**WORK ORDER:**
Could each record be restated word for word?

===

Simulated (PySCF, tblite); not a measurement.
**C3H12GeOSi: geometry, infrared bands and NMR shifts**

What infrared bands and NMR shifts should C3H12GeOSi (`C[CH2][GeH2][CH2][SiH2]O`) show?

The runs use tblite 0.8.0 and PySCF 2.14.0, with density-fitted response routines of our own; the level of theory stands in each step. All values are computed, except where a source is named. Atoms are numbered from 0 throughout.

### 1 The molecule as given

===

**RESULT:**
Simulated (PySCF, tblite); not a measurement.
**C3H12GeOSi: geometry, infrared bands and NMR shifts**

What infrared bands and NMR shifts should C3H12GeOSi (`C[CH2][GeH2][CH2][SiH2]O`) show?

The runs use tblite 0.8.0 and PySCF 2.14.0, with density-fitted response routines of our own; the level of theory stands in each step. All values are computed, except where a source is named. Atoms are numbered from 0 throughout.

### 1 The molecule as given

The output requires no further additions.